Work request:
The lines below should be written out again in full, exactly as they are.

Entries shown:
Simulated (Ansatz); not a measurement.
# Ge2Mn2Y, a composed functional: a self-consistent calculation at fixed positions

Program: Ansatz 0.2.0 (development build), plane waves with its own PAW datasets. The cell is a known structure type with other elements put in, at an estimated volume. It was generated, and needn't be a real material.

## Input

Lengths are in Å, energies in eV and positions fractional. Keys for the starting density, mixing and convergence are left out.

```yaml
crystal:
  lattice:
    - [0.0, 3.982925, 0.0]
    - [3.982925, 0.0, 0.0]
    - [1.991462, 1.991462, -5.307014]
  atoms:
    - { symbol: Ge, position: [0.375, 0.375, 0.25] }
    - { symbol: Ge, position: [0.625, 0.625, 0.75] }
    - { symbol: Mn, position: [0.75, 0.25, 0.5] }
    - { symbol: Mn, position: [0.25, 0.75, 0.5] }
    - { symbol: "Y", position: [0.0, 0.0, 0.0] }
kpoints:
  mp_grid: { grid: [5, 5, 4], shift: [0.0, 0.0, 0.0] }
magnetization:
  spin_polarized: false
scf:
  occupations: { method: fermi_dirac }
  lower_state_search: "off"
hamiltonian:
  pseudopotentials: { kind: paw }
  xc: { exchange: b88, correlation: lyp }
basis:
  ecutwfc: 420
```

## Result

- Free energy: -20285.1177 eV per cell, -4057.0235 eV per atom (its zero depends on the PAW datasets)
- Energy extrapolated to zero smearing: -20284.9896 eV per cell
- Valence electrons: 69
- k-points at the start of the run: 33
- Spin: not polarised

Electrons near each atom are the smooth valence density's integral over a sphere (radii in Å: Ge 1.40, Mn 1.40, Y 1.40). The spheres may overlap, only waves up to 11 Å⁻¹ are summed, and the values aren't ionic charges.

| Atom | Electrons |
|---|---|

Exercise answer:
Simulated (Ansatz); not a measurement.
# Ge2Mn2Y, a composed functional: a self-consistent calculation at fixed positions

Program: Ansatz 0.2.0 (development build), plane waves with its own PAW datasets. The cell is a known structure type with other elements put in, at an estimated volume. It was generated, and needn't be a real material.

## Input

Lengths are in Å, energies in eV and positions fractional. Keys for the starting density, mixing and convergence are left out.

```yaml
crystal:
  lattice:
    - [0.0, 3.982925, 0.0]
    - [3.982925, 0.0, 0.0]
    - [1.991462, 1.991462, -5.307014]
  atoms:
    - { symbol: Ge, position: [0.375, 0.375, 0.25] }
    - { symbol: Ge, position: [0.625, 0.625, 0.75] }
    - { symbol: Mn, position: [0.75, 0.25, 0.5] }
    - { symbol: Mn, position: [0.25, 0.75, 0.5] }
    - { symbol: "Y", position: [0.0, 0.0, 0.0] }
kpoints:
  mp_grid: { grid: [5, 5, 4], shift: [0.0, 0.0, 0.0] }
magnetization:
  spin_polarized: false
scf:
  occupations: { method: fermi_dirac }
  lower_state_search: "off"
hamiltonian:
  pseudopotentials: { kind: paw }
  xc: { exchange: b88, correlation: lyp }
basis:
  ecutwfc: 420
```

## Result

- Free energy: -20285.1177 eV per cell, -4057.0235 eV per atom (its zero depends on the PAW datasets)
- Energy extrapolated to zero smearing: -20284.9896 eV per cell
- Valence electrons: 69
- k-points at the start of the run: 33
- Spin: not polarised

Electrons near each atom are the smooth valence density's integral over a sphere (radii in Å: Ge 1.40, Mn 1.40, Y 1.40). The spheres may overlap, only waves up to 11 Å⁻¹ are summed, and the values aren't ionic charges.

| Atom | Electrons |
|---|---|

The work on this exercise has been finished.